## Assignment
Start with the first line of the data and end with the line that holds "## 1. Starting point"; write out each one exactly.

## Records provided
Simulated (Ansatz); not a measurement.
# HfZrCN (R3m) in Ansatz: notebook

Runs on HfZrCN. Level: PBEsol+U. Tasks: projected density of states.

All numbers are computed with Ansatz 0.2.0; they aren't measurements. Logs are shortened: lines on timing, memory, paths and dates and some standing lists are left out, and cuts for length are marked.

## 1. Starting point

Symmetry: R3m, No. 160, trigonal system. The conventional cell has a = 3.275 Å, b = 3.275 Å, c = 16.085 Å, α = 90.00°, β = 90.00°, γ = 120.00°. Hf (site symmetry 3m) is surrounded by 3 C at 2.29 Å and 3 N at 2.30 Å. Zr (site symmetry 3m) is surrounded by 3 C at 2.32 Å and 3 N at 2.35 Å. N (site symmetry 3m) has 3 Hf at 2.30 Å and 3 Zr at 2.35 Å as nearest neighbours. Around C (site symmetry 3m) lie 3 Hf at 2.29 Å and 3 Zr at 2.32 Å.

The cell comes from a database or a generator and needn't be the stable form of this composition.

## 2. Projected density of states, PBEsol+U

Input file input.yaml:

## Answer section
Simulated (Ansatz); not a measurement.
# HfZrCN (R3m) in Ansatz: notebook

Runs on HfZrCN. Level: PBEsol+U. Tasks: projected density of states.

All numbers are computed with Ansatz 0.2.0; they aren't measurements. Logs are shortened: lines on timing, memory, paths and dates and some standing lists are left out, and cuts for length are marked.

## 1. Starting point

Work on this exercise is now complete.